┌────────
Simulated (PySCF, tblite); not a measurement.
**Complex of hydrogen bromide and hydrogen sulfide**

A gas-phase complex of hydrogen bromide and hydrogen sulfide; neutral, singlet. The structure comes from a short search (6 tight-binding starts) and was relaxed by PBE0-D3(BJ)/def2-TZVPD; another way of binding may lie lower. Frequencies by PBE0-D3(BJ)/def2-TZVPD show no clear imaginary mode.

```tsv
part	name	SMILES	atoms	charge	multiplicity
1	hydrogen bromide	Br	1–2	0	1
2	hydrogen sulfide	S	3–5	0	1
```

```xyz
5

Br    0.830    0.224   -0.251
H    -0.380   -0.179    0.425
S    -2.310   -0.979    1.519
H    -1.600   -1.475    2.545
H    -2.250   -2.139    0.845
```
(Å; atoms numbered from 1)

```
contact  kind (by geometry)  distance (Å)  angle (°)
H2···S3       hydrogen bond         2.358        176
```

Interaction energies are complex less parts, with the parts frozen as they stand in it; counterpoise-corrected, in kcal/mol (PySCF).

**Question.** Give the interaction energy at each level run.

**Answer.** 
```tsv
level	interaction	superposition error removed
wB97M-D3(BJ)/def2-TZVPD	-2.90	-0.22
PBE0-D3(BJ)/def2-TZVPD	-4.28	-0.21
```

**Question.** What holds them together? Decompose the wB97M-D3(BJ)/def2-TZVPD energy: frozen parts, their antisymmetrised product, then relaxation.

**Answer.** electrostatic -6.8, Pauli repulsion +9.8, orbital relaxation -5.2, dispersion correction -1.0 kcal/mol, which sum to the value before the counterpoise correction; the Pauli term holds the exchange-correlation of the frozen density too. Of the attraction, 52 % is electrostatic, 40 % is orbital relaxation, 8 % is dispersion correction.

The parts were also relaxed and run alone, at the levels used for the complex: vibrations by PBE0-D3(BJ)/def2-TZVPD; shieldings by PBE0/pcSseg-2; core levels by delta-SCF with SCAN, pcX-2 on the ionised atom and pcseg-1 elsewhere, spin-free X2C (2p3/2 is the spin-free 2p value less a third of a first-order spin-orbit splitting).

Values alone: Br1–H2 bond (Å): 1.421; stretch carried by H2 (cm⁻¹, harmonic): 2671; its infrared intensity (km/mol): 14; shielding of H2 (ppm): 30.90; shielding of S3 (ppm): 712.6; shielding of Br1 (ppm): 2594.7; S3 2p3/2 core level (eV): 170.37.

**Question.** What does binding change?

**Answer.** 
└────────

### Exercise
Give back the records above exactly, limited to the lines between the one holding "and hydrogen sulfide**" and the one holding "is dispersion correction.", inclusive.

### Exercise result
**Complex of hydrogen bromide and hydrogen sulfide**

A gas-phase complex of hydrogen bromide and hydrogen sulfide; neutral, singlet. The structure comes from a short search (6 tight-binding starts) and was relaxed by PBE0-D3(BJ)/def2-TZVPD; another way of binding may lie lower. Frequencies by PBE0-D3(BJ)/def2-TZVPD show no clear imaginary mode.

```tsv
part	name	SMILES	atoms	charge	multiplicity
1	hydrogen bromide	Br	1–2	0	1
2	hydrogen sulfide	S	3–5	0	1
```

```xyz
5

Br    0.830    0.224   -0.251
H    -0.380   -0.179    0.425
S    -2.310   -0.979    1.519
H    -1.600   -1.475    2.545
H    -2.250   -2.139    0.845
```
(Å; atoms numbered from 1)

```
contact  kind (by geometry)  distance (Å)  angle (°)
H2···S3       hydrogen bond         2.358        176
```

Interaction energies are complex less parts, with the parts frozen as they stand in it; counterpoise-corrected, in kcal/mol (PySCF).

**Question.** Give the interaction energy at each level run.

**Answer.** 
```tsv
level	interaction	superposition error removed
wB97M-D3(BJ)/def2-TZVPD	-2.90	-0.22
PBE0-D3(BJ)/def2-TZVPD	-4.28	-0.21
```

**Question.** What holds them together? Decompose the wB97M-D3(BJ)/def2-TZVPD energy: frozen parts, their antisymmetrised product, then relaxation.

**Answer.** electrostatic -6.8, Pauli repulsion +9.8, orbital relaxation -5.2, dispersion correction -1.0 kcal/mol, which sum to the value before the counterpoise correction; the Pauli term holds the exchange-correlation of the frozen density too. Of the attraction, 52 % is electrostatic, 40 % is orbital relaxation, 8 % is dispersion correction.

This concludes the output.